▸ **Study material**:
▬▬▬

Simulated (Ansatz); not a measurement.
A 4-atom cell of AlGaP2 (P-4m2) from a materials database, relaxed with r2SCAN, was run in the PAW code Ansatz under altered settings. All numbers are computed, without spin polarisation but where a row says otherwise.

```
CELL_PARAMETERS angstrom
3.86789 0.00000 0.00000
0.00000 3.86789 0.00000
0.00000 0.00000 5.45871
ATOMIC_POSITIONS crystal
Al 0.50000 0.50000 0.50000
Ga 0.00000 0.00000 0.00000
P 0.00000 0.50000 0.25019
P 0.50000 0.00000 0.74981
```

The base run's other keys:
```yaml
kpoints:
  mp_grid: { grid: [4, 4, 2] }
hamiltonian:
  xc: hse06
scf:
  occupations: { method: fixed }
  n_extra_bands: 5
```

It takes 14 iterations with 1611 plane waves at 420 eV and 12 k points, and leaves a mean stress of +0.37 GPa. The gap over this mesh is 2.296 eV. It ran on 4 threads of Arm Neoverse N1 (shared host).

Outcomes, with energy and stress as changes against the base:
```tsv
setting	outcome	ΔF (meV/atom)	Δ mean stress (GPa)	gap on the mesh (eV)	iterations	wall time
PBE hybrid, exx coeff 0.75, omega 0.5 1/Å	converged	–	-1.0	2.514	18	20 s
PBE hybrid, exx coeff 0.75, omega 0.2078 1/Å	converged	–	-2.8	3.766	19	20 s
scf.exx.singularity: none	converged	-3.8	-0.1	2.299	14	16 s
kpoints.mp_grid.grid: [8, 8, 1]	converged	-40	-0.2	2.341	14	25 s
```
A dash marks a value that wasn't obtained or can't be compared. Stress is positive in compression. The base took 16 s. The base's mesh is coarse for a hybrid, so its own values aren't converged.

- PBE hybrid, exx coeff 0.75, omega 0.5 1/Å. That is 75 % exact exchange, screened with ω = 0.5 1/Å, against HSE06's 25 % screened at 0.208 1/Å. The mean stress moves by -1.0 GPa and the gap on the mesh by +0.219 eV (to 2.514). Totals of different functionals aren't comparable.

▬▬▬

▸ **Assignment**:
Please retype the listing word for word, from its first line through the line containing "A dash marks", and add nothing else.

▸ **Task answer**:
Simulated (Ansatz); not a measurement.
A 4-atom cell of AlGaP2 (P-4m2) from a materials database, relaxed with r2SCAN, was run in the PAW code Ansatz under altered settings. All numbers are computed, without spin polarisation but where a row says otherwise.

```
CELL_PARAMETERS angstrom
3.86789 0.00000 0.00000
0.00000 3.86789 0.00000
0.00000 0.00000 5.45871
ATOMIC_POSITIONS crystal
Al 0.50000 0.50000 0.50000
Ga 0.00000 0.00000 0.00000
P 0.00000 0.50000 0.25019
P 0.50000 0.00000 0.74981
```

The base run's other keys:
```yaml
kpoints:
  mp_grid: { grid: [4, 4, 2] }
hamiltonian:
  xc: hse06
scf:
  occupations: { method: fixed }
  n_extra_bands: 5
```

It takes 14 iterations with 1611 plane waves at 420 eV and 12 k points, and leaves a mean stress of +0.37 GPa. The gap over this mesh is 2.296 eV. It ran on 4 threads of Arm Neoverse N1 (shared host).

Outcomes, with energy and stress as changes against the base:
```tsv
setting	outcome	ΔF (meV/atom)	Δ mean stress (GPa)	gap on the mesh (eV)	iterations	wall time
PBE hybrid, exx coeff 0.75, omega 0.5 1/Å	converged	–	-1.0	2.514	18	20 s
PBE hybrid, exx coeff 0.75, omega 0.2078 1/Å	converged	–	-2.8	3.766	19	20 s
scf.exx.singularity: none	converged	-3.8	-0.1	2.299	14	16 s
kpoints.mp_grid.grid: [8, 8, 1]	converged	-40	-0.2	2.341	14	25 s
```
A dash marks a value that wasn't obtained or can't be compared. Stress is positive in compression. The base took 16 s. The base's mesh is coarse for a hybrid, so its own values aren't converged.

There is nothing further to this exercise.